_ACTION ITEM_:
Would you write out, word for word, each line of the records below from the top through the one holding "A periodic model"?

_DATASET RECORDS_:
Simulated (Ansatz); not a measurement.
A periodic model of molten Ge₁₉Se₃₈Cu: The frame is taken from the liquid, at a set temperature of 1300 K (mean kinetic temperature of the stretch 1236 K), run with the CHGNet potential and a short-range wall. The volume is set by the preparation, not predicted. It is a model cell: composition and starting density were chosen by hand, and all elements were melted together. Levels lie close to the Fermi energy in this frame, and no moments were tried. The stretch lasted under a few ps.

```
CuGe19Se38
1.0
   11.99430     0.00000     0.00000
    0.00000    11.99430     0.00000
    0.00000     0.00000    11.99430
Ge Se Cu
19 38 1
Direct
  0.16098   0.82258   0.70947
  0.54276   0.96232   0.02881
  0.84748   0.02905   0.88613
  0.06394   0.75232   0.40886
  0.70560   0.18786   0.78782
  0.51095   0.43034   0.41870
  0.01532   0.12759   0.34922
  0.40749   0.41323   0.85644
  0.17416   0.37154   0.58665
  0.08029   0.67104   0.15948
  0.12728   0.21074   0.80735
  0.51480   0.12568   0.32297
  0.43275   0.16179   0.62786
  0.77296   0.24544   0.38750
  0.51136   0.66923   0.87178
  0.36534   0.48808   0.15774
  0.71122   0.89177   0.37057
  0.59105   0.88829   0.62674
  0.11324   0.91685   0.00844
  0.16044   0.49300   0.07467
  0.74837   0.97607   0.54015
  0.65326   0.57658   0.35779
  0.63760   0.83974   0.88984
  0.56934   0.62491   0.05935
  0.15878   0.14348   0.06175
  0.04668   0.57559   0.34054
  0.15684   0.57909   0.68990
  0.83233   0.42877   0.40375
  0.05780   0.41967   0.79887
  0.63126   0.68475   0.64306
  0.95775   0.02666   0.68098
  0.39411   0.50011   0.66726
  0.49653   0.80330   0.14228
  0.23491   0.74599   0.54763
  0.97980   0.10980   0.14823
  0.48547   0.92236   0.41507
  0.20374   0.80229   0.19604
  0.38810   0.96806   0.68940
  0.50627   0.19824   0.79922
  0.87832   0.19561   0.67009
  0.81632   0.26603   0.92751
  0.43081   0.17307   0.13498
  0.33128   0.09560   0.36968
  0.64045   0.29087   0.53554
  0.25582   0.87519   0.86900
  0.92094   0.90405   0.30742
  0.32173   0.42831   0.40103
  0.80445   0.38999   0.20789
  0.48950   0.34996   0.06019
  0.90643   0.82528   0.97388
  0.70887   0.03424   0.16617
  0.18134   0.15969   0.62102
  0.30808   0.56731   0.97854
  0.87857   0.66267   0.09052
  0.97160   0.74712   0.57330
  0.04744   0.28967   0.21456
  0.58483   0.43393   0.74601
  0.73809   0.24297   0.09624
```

_WORKED SOLUTION_:
Simulated (Ansatz); not a measurement.
A periodic model of molten Ge₁₉Se₃₈Cu: The frame is taken from the liquid, at a set temperature of 1300 K (mean kinetic temperature of the stretch 1236 K), run with the CHGNet potential and a short-range wall. The volume is set by the preparation, not predicted. It is a model cell: composition and starting density were chosen by hand, and all elements were melted together. Levels lie close to the Fermi energy in this frame, and no moments were tried. The stretch lasted under a few ps.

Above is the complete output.